BEGIN Study material

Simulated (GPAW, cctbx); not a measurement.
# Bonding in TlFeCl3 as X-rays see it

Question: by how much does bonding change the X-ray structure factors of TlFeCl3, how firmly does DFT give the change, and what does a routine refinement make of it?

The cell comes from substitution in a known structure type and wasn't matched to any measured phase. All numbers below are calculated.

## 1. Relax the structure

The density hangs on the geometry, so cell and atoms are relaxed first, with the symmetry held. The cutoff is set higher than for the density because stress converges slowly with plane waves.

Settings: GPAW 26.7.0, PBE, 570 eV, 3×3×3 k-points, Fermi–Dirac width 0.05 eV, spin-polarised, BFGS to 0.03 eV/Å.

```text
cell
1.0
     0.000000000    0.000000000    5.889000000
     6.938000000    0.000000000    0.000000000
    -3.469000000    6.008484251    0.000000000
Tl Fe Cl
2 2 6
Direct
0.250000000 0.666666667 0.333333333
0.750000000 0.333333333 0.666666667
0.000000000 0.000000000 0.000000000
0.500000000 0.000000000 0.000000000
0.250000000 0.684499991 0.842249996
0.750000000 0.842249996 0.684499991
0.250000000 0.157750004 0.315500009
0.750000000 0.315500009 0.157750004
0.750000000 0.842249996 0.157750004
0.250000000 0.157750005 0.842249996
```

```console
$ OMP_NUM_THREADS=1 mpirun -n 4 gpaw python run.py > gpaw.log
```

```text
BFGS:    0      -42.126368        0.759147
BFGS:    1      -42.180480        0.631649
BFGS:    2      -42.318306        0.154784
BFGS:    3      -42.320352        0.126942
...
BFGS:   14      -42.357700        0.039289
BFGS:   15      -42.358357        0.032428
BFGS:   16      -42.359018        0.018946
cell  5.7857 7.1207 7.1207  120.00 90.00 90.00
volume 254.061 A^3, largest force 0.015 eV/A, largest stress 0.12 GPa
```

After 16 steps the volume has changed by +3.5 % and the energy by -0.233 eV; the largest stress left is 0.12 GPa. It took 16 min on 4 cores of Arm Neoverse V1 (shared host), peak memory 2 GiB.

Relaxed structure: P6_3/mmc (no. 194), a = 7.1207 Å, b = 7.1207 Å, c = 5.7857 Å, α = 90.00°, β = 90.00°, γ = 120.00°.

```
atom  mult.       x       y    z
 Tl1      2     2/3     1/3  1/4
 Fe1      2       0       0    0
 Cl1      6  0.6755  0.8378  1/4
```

END Study material

-- Brief --
Set down only the lines above that fall between the line holding "The cell comes" and the line holding "The density hangs", inclusive, keeping each exact.

-- Written answer --
The cell comes from substitution in a known structure type and wasn't matched to any measured phase. All numbers below are calculated.

## 1. Relax the structure

The density hangs on the geometry, so cell and atoms are relaxed first, with the symmetry held. The cutoff is set higher than for the density because stress converges slowly with plane waves.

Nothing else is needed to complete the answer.